(GIVEN DATA Opens)

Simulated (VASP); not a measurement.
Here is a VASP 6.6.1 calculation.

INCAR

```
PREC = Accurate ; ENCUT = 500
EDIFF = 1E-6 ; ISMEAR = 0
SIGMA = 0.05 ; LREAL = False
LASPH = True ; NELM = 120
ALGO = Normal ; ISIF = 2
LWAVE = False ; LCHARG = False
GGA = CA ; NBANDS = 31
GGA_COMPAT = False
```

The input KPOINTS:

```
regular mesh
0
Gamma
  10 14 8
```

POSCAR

(GIVEN DATA Closes)

EXERCISE
Word for word, retype all of the entries above.

SOLUTION
Simulated (VASP); not a measurement.
Here is a VASP 6.6.1 calculation.

INCAR

```
PREC = Accurate ; ENCUT = 500
EDIFF = 1E-6 ; ISMEAR = 0
SIGMA = 0.05 ; LREAL = False
LASPH = True ; NELM = 120
ALGO = Normal ; ISIF = 2
LWAVE = False ; LCHARG = False
GGA = CA ; NBANDS = 31
GGA_COMPAT = False
```

The input KPOINTS:

```
regular mesh
0
Gamma
  10 14 8
```

POSCAR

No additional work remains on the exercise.